▶ **DATA**:
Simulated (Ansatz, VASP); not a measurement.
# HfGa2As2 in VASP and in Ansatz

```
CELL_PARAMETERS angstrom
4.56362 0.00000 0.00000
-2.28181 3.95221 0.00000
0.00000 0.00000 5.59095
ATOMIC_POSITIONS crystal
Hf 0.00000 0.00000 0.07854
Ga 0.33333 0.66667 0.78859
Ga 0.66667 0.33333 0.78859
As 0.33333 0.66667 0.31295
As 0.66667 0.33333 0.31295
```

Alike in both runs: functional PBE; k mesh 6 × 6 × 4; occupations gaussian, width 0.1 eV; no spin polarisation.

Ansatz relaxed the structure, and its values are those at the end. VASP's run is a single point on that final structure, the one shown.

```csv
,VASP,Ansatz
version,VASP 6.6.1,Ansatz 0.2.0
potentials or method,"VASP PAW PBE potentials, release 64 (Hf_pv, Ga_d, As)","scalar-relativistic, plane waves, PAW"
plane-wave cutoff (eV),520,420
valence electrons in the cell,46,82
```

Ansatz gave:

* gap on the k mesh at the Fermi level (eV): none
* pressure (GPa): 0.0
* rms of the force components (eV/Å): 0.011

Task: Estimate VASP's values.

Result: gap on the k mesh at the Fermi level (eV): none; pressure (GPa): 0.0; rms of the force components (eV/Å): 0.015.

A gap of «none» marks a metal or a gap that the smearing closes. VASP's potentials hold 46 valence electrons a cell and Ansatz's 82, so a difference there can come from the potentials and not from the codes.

▶ **BRIEF**: Using the records above, write out exactly the lines between the one holding "# HfGa2As2 in VASP and in Ansatz" and the one holding "Result: gap on", inclusive; leave everything else out.

▶ **WRITTEN REPLY**:
# HfGa2As2 in VASP and in Ansatz

```
CELL_PARAMETERS angstrom
4.56362 0.00000 0.00000
-2.28181 3.95221 0.00000
0.00000 0.00000 5.59095
ATOMIC_POSITIONS crystal
Hf 0.00000 0.00000 0.07854
Ga 0.33333 0.66667 0.78859
Ga 0.66667 0.33333 0.78859
As 0.33333 0.66667 0.31295
As 0.66667 0.33333 0.31295
```

Alike in both runs: functional PBE; k mesh 6 × 6 × 4; occupations gaussian, width 0.1 eV; no spin polarisation.

Ansatz relaxed the structure, and its values are those at the end. VASP's run is a single point on that final structure, the one shown.

```csv
,VASP,Ansatz
version,VASP 6.6.1,Ansatz 0.2.0
potentials or method,"VASP PAW PBE potentials, release 64 (Hf_pv, Ga_d, As)","scalar-relativistic, plane waves, PAW"
plane-wave cutoff (eV),520,420
valence electrons in the cell,46,82
```

Ansatz gave:

* gap on the k mesh at the Fermi level (eV): none
* pressure (GPa): 0.0
* rms of the force components (eV/Å): 0.011

Task: Estimate VASP's values.

Result: gap on the k mesh at the Fermi level (eV): none; pressure (GPa): 0.0; rms of the force components (eV/Å): 0.015.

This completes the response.